- _Work task_
Print out every entry, keeping each line identical to the original.

- _Supplied information_
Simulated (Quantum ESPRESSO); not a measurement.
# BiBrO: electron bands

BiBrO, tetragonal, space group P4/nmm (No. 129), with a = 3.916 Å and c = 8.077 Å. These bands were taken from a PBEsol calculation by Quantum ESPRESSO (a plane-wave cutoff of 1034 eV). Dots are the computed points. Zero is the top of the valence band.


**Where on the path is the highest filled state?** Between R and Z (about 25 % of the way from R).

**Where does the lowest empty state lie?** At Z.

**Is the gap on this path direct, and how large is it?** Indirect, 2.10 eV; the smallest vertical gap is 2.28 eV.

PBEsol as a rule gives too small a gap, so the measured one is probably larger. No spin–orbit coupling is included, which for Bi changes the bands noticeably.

- _Answer space_
Simulated (Quantum ESPRESSO); not a measurement.
# BiBrO: electron bands

BiBrO, tetragonal, space group P4/nmm (No. 129), with a = 3.916 Å and c = 8.077 Å. These bands were taken from a PBEsol calculation by Quantum ESPRESSO (a plane-wave cutoff of 1034 eV). Dots are the computed points. Zero is the top of the valence band.


**Where on the path is the highest filled state?** Between R and Z (about 25 % of the way from R).

**Where does the lowest empty state lie?** At Z.

**Is the gap on this path direct, and how large is it?** Indirect, 2.10 eV; the smallest vertical gap is 2.28 eV.

PBEsol as a rule gives too small a gap, so the measured one is probably larger. No spin–orbit coupling is included, which for Bi changes the bands noticeably.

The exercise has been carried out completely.